....
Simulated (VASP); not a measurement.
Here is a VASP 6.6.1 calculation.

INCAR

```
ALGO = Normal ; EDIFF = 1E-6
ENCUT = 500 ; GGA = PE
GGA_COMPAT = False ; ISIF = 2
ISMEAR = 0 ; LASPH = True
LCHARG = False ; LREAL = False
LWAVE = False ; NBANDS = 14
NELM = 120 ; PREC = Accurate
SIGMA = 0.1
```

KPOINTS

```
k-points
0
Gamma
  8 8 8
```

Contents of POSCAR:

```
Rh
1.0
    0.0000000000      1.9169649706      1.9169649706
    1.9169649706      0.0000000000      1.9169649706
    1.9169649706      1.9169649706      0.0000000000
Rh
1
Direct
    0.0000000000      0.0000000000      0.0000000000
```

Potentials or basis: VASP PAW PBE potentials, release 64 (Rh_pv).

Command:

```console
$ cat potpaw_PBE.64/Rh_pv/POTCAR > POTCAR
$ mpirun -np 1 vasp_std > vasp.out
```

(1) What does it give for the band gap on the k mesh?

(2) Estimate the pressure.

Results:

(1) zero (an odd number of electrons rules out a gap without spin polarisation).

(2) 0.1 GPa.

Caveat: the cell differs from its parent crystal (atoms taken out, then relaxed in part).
....

Work task: Word for word, set down the lines from the beginning of the records through the line that holds "(2) 0.1 GPa.". Leave out the rest.

Answer space:
Simulated (VASP); not a measurement.
Here is a VASP 6.6.1 calculation.

INCAR

```
ALGO = Normal ; EDIFF = 1E-6
ENCUT = 500 ; GGA = PE
GGA_COMPAT = False ; ISIF = 2
ISMEAR = 0 ; LASPH = True
LCHARG = False ; LREAL = False
LWAVE = False ; NBANDS = 14
NELM = 120 ; PREC = Accurate
SIGMA = 0.1
```

KPOINTS

```
k-points
0
Gamma
  8 8 8
```

Contents of POSCAR:

```
Rh
1.0
    0.0000000000      1.9169649706      1.9169649706
    1.9169649706      0.0000000000      1.9169649706
    1.9169649706      1.9169649706      0.0000000000
Rh
1
Direct
    0.0000000000      0.0000000000      0.0000000000
```

Potentials or basis: VASP PAW PBE potentials, release 64 (Rh_pv).

Command:

```console
$ cat potpaw_PBE.64/Rh_pv/POTCAR > POTCAR
$ mpirun -np 1 vasp_std > vasp.out
```

(1) What does it give for the band gap on the k mesh?

(2) Estimate the pressure.

Results:

(1) zero (an odd number of electrons rules out a gap without spin polarisation).

(2) 0.1 GPa.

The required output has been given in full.